== ASSIGNMENT ==
Write out exactly the lines of the entries below from the one holding "## ScAl3: response to strain" to the one holding "All numbers come", inclusive, and leave out all other lines.

------ RECORDS PROVIDED

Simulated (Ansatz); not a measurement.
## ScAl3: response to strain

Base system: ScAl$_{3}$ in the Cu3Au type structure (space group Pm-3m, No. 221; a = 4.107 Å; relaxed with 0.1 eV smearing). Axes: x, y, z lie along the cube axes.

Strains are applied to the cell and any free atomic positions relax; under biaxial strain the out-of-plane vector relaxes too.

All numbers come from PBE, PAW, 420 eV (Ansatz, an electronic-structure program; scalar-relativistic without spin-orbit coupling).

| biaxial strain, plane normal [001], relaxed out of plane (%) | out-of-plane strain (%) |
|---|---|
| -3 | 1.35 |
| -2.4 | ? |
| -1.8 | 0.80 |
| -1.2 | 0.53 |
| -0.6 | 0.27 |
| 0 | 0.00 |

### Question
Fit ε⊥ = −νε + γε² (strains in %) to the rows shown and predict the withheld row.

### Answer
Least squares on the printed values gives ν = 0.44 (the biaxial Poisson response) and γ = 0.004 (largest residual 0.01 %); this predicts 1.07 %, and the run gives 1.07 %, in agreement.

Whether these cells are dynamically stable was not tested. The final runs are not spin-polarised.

------------

== EXERCISE ANSWER ==
## ScAl3: response to strain

Base system: ScAl$_{3}$ in the Cu3Au type structure (space group Pm-3m, No. 221; a = 4.107 Å; relaxed with 0.1 eV smearing). Axes: x, y, z lie along the cube axes.

Strains are applied to the cell and any free atomic positions relax; under biaxial strain the out-of-plane vector relaxes too.

All numbers come from PBE, PAW, 420 eV (Ansatz, an electronic-structure program; scalar-relativistic without spin-orbit coupling).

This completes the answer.